Here is a block of entries. Write out its lines exactly, from the first through the one containing "A transition-state structure;".

** Available data **
● ● ● ● ●
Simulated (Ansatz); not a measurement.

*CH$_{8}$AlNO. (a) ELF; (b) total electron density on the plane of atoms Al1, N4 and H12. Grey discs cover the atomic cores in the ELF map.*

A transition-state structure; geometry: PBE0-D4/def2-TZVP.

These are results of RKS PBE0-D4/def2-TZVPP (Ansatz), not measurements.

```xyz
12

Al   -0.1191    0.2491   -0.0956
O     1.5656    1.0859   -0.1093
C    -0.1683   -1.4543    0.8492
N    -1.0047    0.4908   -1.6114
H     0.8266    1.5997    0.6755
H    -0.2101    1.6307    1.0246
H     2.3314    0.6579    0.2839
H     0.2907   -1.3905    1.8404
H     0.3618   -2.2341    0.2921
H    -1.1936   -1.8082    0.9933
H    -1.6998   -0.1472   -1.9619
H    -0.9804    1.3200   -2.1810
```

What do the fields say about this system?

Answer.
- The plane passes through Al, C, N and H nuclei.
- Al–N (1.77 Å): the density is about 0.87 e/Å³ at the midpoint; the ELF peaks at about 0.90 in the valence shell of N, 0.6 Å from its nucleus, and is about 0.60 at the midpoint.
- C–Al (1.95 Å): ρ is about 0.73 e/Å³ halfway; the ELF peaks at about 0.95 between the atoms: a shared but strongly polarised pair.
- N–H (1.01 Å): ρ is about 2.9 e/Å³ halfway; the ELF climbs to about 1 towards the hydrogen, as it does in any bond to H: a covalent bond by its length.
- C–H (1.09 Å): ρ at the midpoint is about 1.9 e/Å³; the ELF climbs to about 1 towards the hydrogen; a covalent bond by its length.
● ● ● ● ●

** Answer space **
Simulated (Ansatz); not a measurement.

*CH$_{8}$AlNO. (a) ELF; (b) total electron density on the plane of atoms Al1, N4 and H12. Grey discs cover the atomic cores in the ELF map.*

A transition-state structure; geometry: PBE0-D4/def2-TZVP.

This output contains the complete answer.